Assigned task: Print every record below exactly as it stands.

□ □ □

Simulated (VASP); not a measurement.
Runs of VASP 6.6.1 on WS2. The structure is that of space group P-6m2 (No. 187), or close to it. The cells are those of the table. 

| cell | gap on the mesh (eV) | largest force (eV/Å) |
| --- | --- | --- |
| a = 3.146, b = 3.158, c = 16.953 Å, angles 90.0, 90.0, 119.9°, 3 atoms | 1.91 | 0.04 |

□ □ □

Exercise output:
Simulated (VASP); not a measurement.
Runs of VASP 6.6.1 on WS2. The structure is that of space group P-6m2 (No. 187), or close to it. The cells are those of the table. 

| cell | gap on the mesh (eV) | largest force (eV/Å) |
| --- | --- | --- |
| a = 3.146, b = 3.158, c = 16.953 Å, angles 90.0, 90.0, 119.9°, 3 atoms | 1.91 | 0.04 |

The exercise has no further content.